******

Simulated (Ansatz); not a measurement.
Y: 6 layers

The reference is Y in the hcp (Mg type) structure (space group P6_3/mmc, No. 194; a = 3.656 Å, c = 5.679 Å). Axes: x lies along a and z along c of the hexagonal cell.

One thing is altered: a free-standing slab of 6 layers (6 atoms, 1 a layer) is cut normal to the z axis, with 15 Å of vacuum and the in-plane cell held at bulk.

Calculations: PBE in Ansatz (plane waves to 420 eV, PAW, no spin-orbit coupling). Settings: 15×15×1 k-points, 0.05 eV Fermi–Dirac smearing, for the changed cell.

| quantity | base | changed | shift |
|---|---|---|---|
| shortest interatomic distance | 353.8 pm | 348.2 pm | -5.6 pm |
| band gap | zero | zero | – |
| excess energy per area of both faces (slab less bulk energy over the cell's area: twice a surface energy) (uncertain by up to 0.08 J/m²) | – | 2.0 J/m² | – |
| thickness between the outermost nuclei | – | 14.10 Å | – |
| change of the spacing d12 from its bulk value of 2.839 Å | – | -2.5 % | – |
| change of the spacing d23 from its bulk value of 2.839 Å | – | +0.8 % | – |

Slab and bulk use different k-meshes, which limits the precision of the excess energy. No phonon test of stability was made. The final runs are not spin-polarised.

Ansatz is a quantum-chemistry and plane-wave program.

******

Exercise
Retype, exactly and with nothing added, the lines of the material above from the first through the one that contains "One thing is".

Reply
Simulated (Ansatz); not a measurement.
Y: 6 layers

The reference is Y in the hcp (Mg type) structure (space group P6_3/mmc, No. 194; a = 3.656 Å, c = 5.679 Å). Axes: x lies along a and z along c of the hexagonal cell.

One thing is altered: a free-standing slab of 6 layers (6 atoms, 1 a layer) is cut normal to the z axis, with 15 Å of vacuum and the in-plane cell held at bulk.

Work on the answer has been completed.